» **Task item**
Copy precisely the first line of the material below and every later line, stopping with the line that contains "POTCAR, in this".

START Data under study
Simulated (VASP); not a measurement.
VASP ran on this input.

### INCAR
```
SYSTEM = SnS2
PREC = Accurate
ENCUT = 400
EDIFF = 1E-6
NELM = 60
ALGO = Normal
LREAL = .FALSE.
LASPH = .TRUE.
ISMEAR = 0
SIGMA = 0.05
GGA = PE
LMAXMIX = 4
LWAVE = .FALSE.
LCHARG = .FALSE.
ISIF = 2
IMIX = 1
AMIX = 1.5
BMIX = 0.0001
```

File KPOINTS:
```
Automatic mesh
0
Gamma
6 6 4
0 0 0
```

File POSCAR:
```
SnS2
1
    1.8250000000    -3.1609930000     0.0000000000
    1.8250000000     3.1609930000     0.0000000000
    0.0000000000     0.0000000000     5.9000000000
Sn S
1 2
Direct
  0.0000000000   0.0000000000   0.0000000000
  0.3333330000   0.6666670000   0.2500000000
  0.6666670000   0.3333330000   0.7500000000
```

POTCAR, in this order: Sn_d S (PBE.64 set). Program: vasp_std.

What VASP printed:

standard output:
END Data under study

» **Task response**
Simulated (VASP); not a measurement.
VASP ran on this input.

### INCAR
```
SYSTEM = SnS2
PREC = Accurate
ENCUT = 400
EDIFF = 1E-6
NELM = 60
ALGO = Normal
LREAL = .FALSE.
LASPH = .TRUE.
ISMEAR = 0
SIGMA = 0.05
GGA = PE
LMAXMIX = 4
LWAVE = .FALSE.
LCHARG = .FALSE.
ISIF = 2
IMIX = 1
AMIX = 1.5
BMIX = 0.0001
```

File KPOINTS:
```
Automatic mesh
0
Gamma
6 6 4
0 0 0
```

File POSCAR:
```
SnS2
1
    1.8250000000    -3.1609930000     0.0000000000
    1.8250000000     3.1609930000     0.0000000000
    0.0000000000     0.0000000000     5.9000000000
Sn S
1 2
Direct
  0.0000000000   0.0000000000   0.0000000000
  0.3333330000   0.6666670000   0.2500000000
  0.6666670000   0.3333330000   0.7500000000
```

POTCAR, in this order: Sn_d S (PBE.64 set). Program: vasp_std.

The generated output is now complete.